## REQUIRED ACTION
Return the data below in full. Keep each character unchanged.

## SOURCE DATA
━━━━━━━━━━━━━━━━━━━━━━━━━━━━━━

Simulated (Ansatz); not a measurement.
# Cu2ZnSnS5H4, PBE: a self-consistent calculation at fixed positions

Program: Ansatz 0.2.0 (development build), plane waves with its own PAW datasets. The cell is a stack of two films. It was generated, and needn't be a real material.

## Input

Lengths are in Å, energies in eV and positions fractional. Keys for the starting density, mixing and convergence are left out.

━━━━━━━━━━━━━━━━━━━━━━━━━━━━━━

## YOUR SOLUTION
Simulated (Ansatz); not a measurement.
# Cu2ZnSnS5H4, PBE: a self-consistent calculation at fixed positions

Program: Ansatz 0.2.0 (development build), plane waves with its own PAW datasets. The cell is a stack of two films. It was generated, and needn't be a real material.

## Input

Lengths are in Å, energies in eV and positions fractional. Keys for the starting density, mixing and convergence are left out.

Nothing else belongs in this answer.